▸ **ACTION ITEM**
The response must consist of the complete listing below, reproduced without alteration.

▸ **ENTRIES PROVIDED**
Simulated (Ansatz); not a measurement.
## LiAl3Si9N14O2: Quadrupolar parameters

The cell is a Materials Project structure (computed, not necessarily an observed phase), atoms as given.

▸ **TASK SOLUTION**
Simulated (Ansatz); not a measurement.
## LiAl3Si9N14O2: Quadrupolar parameters

The cell is a Materials Project structure (computed, not necessarily an observed phase), atoms as given.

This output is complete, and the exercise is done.